§ **DATA EXTRACTS**:
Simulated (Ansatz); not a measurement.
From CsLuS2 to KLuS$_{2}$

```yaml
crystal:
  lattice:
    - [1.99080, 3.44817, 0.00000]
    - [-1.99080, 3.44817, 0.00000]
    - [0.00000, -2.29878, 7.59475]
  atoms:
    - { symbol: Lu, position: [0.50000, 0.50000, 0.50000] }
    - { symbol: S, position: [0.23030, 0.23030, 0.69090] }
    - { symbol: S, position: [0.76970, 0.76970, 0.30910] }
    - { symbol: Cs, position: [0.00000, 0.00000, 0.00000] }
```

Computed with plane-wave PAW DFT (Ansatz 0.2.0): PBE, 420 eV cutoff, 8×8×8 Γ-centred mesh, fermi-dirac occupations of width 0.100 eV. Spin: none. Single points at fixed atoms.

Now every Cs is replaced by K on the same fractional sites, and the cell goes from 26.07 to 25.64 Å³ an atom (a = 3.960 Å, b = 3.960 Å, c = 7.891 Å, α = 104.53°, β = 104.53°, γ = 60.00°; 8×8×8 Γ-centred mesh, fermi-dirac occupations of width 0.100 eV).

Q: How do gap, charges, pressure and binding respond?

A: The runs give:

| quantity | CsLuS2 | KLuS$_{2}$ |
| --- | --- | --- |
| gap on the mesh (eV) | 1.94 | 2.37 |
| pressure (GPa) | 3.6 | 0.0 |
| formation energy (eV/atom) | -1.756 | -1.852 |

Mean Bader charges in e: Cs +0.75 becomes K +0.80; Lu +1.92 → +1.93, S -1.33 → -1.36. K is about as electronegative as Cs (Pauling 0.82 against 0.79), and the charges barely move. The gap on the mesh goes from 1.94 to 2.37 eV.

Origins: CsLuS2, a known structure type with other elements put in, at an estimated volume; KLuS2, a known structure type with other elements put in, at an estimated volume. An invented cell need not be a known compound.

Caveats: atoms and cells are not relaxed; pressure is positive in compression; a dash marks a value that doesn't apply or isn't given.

§ **WORK INSTRUCTION**:
Your answer must be the lines above, unchanged, from the first one through the line that holds "1.94 | 2.37 |", inclusive, and no others.

§ **EXPECTED ANSWER**:
Simulated (Ansatz); not a measurement.
From CsLuS2 to KLuS$_{2}$

```yaml
crystal:
  lattice:
    - [1.99080, 3.44817, 0.00000]
    - [-1.99080, 3.44817, 0.00000]
    - [0.00000, -2.29878, 7.59475]
  atoms:
    - { symbol: Lu, position: [0.50000, 0.50000, 0.50000] }
    - { symbol: S, position: [0.23030, 0.23030, 0.69090] }
    - { symbol: S, position: [0.76970, 0.76970, 0.30910] }
    - { symbol: Cs, position: [0.00000, 0.00000, 0.00000] }
```

Computed with plane-wave PAW DFT (Ansatz 0.2.0): PBE, 420 eV cutoff, 8×8×8 Γ-centred mesh, fermi-dirac occupations of width 0.100 eV. Spin: none. Single points at fixed atoms.

Now every Cs is replaced by K on the same fractional sites, and the cell goes from 26.07 to 25.64 Å³ an atom (a = 3.960 Å, b = 3.960 Å, c = 7.891 Å, α = 104.53°, β = 104.53°, γ = 60.00°; 8×8×8 Γ-centred mesh, fermi-dirac occupations of width 0.100 eV).

Q: How do gap, charges, pressure and binding respond?

A: The runs give:

| quantity | CsLuS2 | KLuS$_{2}$ |
| --- | --- | --- |
| gap on the mesh (eV) | 1.94 | 2.37 |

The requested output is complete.